________________

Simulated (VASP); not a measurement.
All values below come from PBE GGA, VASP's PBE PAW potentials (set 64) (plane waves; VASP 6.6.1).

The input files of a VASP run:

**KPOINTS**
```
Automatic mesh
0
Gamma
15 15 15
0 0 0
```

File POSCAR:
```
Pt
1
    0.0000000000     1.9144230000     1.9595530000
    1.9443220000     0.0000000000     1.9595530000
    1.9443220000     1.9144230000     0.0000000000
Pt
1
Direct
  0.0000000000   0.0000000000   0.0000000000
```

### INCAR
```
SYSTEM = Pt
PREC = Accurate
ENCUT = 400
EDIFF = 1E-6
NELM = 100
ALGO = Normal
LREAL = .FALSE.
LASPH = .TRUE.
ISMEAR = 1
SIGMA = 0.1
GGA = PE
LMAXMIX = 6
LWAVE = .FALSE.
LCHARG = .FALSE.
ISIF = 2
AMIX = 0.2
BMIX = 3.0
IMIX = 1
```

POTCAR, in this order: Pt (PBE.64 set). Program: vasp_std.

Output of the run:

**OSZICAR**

________________

• _Work task_: Could you copy out the data in full, exactly as it is written?

• _Written response_:
Simulated (VASP); not a measurement.
All values below come from PBE GGA, VASP's PBE PAW potentials (set 64) (plane waves; VASP 6.6.1).

The input files of a VASP run:

**KPOINTS**
```
Automatic mesh
0
Gamma
15 15 15
0 0 0
```

File POSCAR:
```
Pt
1
    0.0000000000     1.9144230000     1.9595530000
    1.9443220000     0.0000000000     1.9595530000
    1.9443220000     1.9144230000     0.0000000000
Pt
1
Direct
  0.0000000000   0.0000000000   0.0000000000
```

### INCAR
```
SYSTEM = Pt
PREC = Accurate
ENCUT = 400
EDIFF = 1E-6
NELM = 100
ALGO = Normal
LREAL = .FALSE.
LASPH = .TRUE.
ISMEAR = 1
SIGMA = 0.1
GGA = PE
LMAXMIX = 6
LWAVE = .FALSE.
LCHARG = .FALSE.
ISIF = 2
AMIX = 0.2
BMIX = 3.0
IMIX = 1
```

POTCAR, in this order: Pt (PBE.64 set). Program: vasp_std.

Output of the run:

**OSZICAR**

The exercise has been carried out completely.